▸ **Dataset excerpts**:
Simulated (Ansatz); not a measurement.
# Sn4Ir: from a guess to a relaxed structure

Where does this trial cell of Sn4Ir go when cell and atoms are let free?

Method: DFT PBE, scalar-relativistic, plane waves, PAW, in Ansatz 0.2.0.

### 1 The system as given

▸ **Assignment**:
Copy every line above without changes.

▸ **Answer section**:
Simulated (Ansatz); not a measurement.
# Sn4Ir: from a guess to a relaxed structure

Where does this trial cell of Sn4Ir go when cell and atoms are let free?

Method: DFT PBE, scalar-relativistic, plane waves, PAW, in Ansatz 0.2.0.

### 1 The system as given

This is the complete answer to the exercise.